■ **Requirement**
Extract, unchanged, each line of the listing below from its first line through the line that contains "A closed system", inclusive, and nothing else.

---------------

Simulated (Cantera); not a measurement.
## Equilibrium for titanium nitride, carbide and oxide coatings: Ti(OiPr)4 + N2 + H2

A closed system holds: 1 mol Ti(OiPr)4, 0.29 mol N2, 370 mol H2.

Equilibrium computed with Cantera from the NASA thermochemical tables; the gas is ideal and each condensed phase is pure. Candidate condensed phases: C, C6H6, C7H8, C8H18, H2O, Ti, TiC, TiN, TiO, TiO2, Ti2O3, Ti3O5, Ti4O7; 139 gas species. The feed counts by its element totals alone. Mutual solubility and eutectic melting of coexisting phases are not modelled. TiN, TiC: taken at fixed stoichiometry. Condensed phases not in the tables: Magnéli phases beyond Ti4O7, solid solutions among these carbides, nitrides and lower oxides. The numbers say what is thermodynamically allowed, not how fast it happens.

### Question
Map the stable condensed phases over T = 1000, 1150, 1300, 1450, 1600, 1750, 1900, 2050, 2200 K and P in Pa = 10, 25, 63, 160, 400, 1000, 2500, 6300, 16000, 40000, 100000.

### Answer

---------------

■ **Written response**
Simulated (Cantera); not a measurement.
## Equilibrium for titanium nitride, carbide and oxide coatings: Ti(OiPr)4 + N2 + H2

A closed system holds: 1 mol Ti(OiPr)4, 0.29 mol N2, 370 mol H2.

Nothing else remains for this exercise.